RECORDED DATA:
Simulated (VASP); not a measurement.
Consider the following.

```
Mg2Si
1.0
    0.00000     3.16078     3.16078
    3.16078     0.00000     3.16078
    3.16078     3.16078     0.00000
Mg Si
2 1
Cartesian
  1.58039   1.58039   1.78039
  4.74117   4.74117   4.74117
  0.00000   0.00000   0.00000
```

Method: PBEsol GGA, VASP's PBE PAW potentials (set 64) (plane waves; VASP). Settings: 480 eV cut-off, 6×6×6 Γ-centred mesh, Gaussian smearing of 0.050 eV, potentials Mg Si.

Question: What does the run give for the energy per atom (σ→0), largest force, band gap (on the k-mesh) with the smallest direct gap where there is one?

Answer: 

WORK TASK: Write out the data again in full. Match it exactly.

EXERCISE RESPONSE:
Simulated (VASP); not a measurement.
Consider the following.

```
Mg2Si
1.0
    0.00000     3.16078     3.16078
    3.16078     0.00000     3.16078
    3.16078     3.16078     0.00000
Mg Si
2 1
Cartesian
  1.58039   1.58039   1.78039
  4.74117   4.74117   4.74117
  0.00000   0.00000   0.00000
```

Method: PBEsol GGA, VASP's PBE PAW potentials (set 64) (plane waves; VASP). Settings: 480 eV cut-off, 6×6×6 Γ-centred mesh, Gaussian smearing of 0.050 eV, potentials Mg Si.

Question: What does the run give for the energy per atom (σ→0), largest force, band gap (on the k-mesh) with the smallest direct gap where there is one?

Answer: 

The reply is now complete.